▶ **Provided material**:
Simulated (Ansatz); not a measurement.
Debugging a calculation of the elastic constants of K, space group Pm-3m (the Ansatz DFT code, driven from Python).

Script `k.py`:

▶ **Brief**: The answer must be the full listing, repeated word for word.

▶ **Exercise output**:
Simulated (Ansatz); not a measurement.
Debugging a calculation of the elastic constants of K, space group Pm-3m (the Ansatz DFT code, driven from Python).

Script `k.py`:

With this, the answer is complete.